● Brief
Some of the lines below need repeating. Reproduce exactly those between the lines holding "- Spin: not polarised" and "B 6 | 3.84 |", inclusive.

★ ★ ★ ★ ★

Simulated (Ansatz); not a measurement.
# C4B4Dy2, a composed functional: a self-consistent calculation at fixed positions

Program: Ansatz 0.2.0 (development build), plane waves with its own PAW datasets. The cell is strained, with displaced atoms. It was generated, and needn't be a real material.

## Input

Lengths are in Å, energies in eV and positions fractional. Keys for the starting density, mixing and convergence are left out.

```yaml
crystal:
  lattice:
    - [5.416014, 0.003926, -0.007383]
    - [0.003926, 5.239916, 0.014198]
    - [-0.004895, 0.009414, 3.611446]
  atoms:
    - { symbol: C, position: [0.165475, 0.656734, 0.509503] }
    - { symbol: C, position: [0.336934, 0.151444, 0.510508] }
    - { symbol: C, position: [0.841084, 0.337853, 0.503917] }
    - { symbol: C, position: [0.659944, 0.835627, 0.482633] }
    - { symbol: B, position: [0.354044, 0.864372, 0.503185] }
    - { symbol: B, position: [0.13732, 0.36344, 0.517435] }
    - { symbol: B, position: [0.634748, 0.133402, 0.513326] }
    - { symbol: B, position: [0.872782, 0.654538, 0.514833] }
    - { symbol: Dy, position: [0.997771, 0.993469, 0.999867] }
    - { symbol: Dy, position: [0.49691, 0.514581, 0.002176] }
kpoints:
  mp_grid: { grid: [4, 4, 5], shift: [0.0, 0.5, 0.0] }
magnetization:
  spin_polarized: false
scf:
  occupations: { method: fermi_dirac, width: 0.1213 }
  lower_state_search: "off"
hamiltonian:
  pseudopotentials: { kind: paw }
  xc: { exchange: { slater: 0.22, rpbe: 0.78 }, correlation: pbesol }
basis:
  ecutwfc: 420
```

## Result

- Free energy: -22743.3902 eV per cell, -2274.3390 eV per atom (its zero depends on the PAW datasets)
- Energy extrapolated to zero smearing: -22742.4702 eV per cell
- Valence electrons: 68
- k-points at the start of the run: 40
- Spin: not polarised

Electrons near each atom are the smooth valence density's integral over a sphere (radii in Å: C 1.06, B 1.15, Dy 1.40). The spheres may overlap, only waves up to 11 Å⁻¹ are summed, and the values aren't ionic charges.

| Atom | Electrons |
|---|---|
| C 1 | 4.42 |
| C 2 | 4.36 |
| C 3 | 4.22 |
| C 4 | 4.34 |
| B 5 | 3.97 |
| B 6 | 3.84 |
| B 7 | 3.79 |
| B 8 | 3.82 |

★ ★ ★ ★ ★

● Task output
- Spin: not polarised

Electrons near each atom are the smooth valence density's integral over a sphere (radii in Å: C 1.06, B 1.15, Dy 1.40). The spheres may overlap, only waves up to 11 Å⁻¹ are summed, and the values aren't ionic charges.

| Atom | Electrons |
|---|---|
| C 1 | 4.42 |
| C 2 | 4.36 |
| C 3 | 4.22 |
| C 4 | 4.34 |
| B 5 | 3.97 |
| B 6 | 3.84 |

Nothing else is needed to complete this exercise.